[Start of Attachment]

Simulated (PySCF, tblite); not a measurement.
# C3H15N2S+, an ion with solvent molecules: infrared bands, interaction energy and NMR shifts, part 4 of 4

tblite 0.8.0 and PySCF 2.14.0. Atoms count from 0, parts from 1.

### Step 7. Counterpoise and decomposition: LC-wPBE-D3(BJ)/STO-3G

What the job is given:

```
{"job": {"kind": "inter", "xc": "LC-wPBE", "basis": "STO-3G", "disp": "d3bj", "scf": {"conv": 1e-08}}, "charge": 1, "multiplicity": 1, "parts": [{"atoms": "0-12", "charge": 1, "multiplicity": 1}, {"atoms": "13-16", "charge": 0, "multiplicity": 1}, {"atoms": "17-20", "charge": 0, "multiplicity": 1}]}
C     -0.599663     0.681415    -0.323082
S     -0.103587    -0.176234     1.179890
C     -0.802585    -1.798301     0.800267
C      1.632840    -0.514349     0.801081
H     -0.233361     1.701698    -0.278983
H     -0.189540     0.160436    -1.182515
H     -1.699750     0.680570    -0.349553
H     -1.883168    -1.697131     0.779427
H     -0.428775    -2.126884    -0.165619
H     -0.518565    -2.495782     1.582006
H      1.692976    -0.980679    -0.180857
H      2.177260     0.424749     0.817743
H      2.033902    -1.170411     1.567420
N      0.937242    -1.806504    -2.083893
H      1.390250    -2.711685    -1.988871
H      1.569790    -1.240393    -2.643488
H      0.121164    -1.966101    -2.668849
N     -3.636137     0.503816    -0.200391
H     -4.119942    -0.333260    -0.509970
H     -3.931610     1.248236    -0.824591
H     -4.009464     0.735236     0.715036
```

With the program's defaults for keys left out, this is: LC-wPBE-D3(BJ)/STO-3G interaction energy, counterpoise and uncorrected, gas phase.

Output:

[End of Attachment]

◆ Exercise: Your task is to reproduce the entries exactly, starting at the first line and ending with the line containing "tblite 0.8.0 and".

◆ Expected answer:
Simulated (PySCF, tblite); not a measurement.
# C3H15N2S+, an ion with solvent molecules: infrared bands, interaction energy and NMR shifts, part 4 of 4

tblite 0.8.0 and PySCF 2.14.0. Atoms count from 0, parts from 1.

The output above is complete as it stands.